**Available data**
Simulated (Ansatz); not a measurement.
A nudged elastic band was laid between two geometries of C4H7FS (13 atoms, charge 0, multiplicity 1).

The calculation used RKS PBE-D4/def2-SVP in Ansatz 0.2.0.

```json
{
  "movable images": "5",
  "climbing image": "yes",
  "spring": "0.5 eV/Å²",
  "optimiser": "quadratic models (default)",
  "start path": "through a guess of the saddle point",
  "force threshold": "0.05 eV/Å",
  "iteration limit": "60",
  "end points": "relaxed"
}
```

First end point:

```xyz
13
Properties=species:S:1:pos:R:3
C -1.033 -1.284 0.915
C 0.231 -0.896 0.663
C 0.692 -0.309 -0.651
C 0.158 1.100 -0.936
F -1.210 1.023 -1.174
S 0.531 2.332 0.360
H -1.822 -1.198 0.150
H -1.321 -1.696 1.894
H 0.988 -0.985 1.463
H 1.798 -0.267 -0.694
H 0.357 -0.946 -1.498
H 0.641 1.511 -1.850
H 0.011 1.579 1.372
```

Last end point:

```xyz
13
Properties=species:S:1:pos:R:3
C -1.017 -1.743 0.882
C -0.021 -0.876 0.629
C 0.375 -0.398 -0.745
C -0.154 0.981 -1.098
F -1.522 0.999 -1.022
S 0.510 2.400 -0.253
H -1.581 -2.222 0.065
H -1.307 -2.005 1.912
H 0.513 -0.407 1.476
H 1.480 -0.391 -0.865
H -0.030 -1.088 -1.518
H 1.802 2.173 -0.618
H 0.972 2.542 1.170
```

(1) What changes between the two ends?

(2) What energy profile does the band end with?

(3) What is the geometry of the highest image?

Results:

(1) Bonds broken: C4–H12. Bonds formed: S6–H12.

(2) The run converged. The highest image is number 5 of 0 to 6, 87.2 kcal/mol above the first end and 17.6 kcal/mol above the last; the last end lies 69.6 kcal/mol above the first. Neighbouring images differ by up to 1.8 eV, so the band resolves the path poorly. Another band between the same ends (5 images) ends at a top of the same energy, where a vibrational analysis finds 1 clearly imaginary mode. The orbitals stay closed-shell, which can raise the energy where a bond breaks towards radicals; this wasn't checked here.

**Work task**
Beginning at the line above that contains "The calculation used", return each line exactly through the line that contains "(1) Bonds broken: C4–H12.", and no others.

**Expected answer**
The calculation used RKS PBE-D4/def2-SVP in Ansatz 0.2.0.

```json
{
  "movable images": "5",
  "climbing image": "yes",
  "spring": "0.5 eV/Å²",
  "optimiser": "quadratic models (default)",
  "start path": "through a guess of the saddle point",
  "force threshold": "0.05 eV/Å",
  "iteration limit": "60",
  "end points": "relaxed"
}
```

First end point:

```xyz
13
Properties=species:S:1:pos:R:3
C -1.033 -1.284 0.915
C 0.231 -0.896 0.663
C 0.692 -0.309 -0.651
C 0.158 1.100 -0.936
F -1.210 1.023 -1.174
S 0.531 2.332 0.360
H -1.822 -1.198 0.150
H -1.321 -1.696 1.894
H 0.988 -0.985 1.463
H 1.798 -0.267 -0.694
H 0.357 -0.946 -1.498
H 0.641 1.511 -1.850
H 0.011 1.579 1.372
```

Last end point:

```xyz
13
Properties=species:S:1:pos:R:3
C -1.017 -1.743 0.882
C -0.021 -0.876 0.629
C 0.375 -0.398 -0.745
C -0.154 0.981 -1.098
F -1.522 0.999 -1.022
S 0.510 2.400 -0.253
H -1.581 -2.222 0.065
H -1.307 -2.005 1.912
H 0.513 -0.407 1.476
H 1.480 -0.391 -0.865
H -0.030 -1.088 -1.518
H 1.802 2.173 -0.618
H 0.972 2.542 1.170
```

(1) What changes between the two ends?

(2) What energy profile does the band end with?

(3) What is the geometry of the highest image?

Results:

(1) Bonds broken: C4–H12. Bonds formed: S6–H12.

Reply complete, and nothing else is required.